## Required action
Every entry below is to be retyped exactly as it appears.

## Raw data
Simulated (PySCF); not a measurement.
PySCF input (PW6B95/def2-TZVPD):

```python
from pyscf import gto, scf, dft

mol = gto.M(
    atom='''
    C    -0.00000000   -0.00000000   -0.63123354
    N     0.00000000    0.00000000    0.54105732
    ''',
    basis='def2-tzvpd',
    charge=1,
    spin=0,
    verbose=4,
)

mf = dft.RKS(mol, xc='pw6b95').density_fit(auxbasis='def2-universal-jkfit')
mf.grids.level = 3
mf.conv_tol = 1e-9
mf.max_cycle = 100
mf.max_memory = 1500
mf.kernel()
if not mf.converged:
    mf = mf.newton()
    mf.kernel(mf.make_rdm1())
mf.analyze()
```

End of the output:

## Response box
Simulated (PySCF); not a measurement.
PySCF input (PW6B95/def2-TZVPD):

```python
from pyscf import gto, scf, dft

mol = gto.M(
    atom='''
    C    -0.00000000   -0.00000000   -0.63123354
    N     0.00000000    0.00000000    0.54105732
    ''',
    basis='def2-tzvpd',
    charge=1,
    spin=0,
    verbose=4,
)

mf = dft.RKS(mol, xc='pw6b95').density_fit(auxbasis='def2-universal-jkfit')
mf.grids.level = 3
mf.conv_tol = 1e-9
mf.max_cycle = 100
mf.max_memory = 1500
mf.kernel()
if not mf.converged:
    mf = mf.newton()
    mf.kernel(mf.make_rdm1())
mf.analyze()
```

End of the output:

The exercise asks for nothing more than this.